- **DATASET CONTENT**:
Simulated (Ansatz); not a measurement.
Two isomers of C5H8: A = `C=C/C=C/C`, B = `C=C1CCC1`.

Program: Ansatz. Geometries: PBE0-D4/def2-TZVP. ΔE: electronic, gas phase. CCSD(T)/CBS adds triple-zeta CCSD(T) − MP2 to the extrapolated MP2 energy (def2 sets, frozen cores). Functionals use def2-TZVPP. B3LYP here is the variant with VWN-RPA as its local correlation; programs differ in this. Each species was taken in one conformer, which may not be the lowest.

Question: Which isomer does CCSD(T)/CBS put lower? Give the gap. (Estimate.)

- **WORK INSTRUCTION**: Reproduce every entry above exactly as it was written.

- **TASK RESULT**:
Simulated (Ansatz); not a measurement.
Two isomers of C5H8: A = `C=C/C=C/C`, B = `C=C1CCC1`.

Program: Ansatz. Geometries: PBE0-D4/def2-TZVP. ΔE: electronic, gas phase. CCSD(T)/CBS adds triple-zeta CCSD(T) − MP2 to the extrapolated MP2 energy (def2 sets, frozen cores). Functionals use def2-TZVPP. B3LYP here is the variant with VWN-RPA as its local correlation; programs differ in this. Each species was taken in one conformer, which may not be the lowest.

Question: Which isomer does CCSD(T)/CBS put lower? Give the gap. (Estimate.)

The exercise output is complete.